→ **ACTION ITEM**
Write out the lines from the top of the material through the line with "VASP ran with", exactly and with nothing added.

→ **ENTRIES PROVIDED**
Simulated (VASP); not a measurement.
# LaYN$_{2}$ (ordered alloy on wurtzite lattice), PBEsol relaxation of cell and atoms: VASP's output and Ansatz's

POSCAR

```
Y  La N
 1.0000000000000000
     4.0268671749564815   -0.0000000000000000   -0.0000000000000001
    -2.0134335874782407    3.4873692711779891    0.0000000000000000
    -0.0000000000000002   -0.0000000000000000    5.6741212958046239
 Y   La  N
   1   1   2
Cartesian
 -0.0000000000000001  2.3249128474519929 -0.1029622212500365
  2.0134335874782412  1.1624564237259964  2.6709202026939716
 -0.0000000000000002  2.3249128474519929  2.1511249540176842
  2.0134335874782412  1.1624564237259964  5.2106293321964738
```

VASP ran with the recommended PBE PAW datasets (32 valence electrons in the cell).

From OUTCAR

→ **TASK SOLUTION**
Simulated (VASP); not a measurement.
# LaYN$_{2}$ (ordered alloy on wurtzite lattice), PBEsol relaxation of cell and atoms: VASP's output and Ansatz's

POSCAR

```
Y  La N
 1.0000000000000000
     4.0268671749564815   -0.0000000000000000   -0.0000000000000001
    -2.0134335874782407    3.4873692711779891    0.0000000000000000
    -0.0000000000000002   -0.0000000000000000    5.6741212958046239
 Y   La  N
   1   1   2
Cartesian
 -0.0000000000000001  2.3249128474519929 -0.1029622212500365
  2.0134335874782412  1.1624564237259964  2.6709202026939716
 -0.0000000000000002  2.3249128474519929  2.1511249540176842
  2.0134335874782412  1.1624564237259964  5.2106293321964738
```

VASP ran with the recommended PBE PAW datasets (32 valence electrons in the cell).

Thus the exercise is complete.